=== Source data ===
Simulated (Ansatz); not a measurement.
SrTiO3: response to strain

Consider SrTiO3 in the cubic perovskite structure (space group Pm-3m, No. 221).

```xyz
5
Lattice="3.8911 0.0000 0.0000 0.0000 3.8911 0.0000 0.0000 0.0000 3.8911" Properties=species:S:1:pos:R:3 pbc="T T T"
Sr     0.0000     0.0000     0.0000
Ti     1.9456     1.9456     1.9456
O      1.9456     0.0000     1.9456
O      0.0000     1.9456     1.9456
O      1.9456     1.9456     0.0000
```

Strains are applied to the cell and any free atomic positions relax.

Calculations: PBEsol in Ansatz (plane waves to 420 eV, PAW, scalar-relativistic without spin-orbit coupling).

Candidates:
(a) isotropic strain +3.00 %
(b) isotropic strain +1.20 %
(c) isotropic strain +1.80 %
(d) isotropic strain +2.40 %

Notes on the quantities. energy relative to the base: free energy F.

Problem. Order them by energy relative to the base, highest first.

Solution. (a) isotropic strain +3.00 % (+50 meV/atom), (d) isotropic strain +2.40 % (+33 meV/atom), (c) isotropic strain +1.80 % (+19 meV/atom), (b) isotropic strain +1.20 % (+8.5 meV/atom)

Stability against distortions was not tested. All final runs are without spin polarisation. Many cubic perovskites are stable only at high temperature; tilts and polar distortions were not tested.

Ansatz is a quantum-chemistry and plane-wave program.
===

* **Action item**:
Copy, please, every line from the start of the entries down to the line that holds "Strains are applied", with both of those lines included and no others.

* **Worked solution**:
Simulated (Ansatz); not a measurement.
SrTiO3: response to strain

Consider SrTiO3 in the cubic perovskite structure (space group Pm-3m, No. 221).

```xyz
5
Lattice="3.8911 0.0000 0.0000 0.0000 3.8911 0.0000 0.0000 0.0000 3.8911" Properties=species:S:1:pos:R:3 pbc="T T T"
Sr     0.0000     0.0000     0.0000
Ti     1.9456     1.9456     1.9456
O      1.9456     0.0000     1.9456
O      0.0000     1.9456     1.9456
O      1.9456     1.9456     0.0000
```

Strains are applied to the cell and any free atomic positions relax.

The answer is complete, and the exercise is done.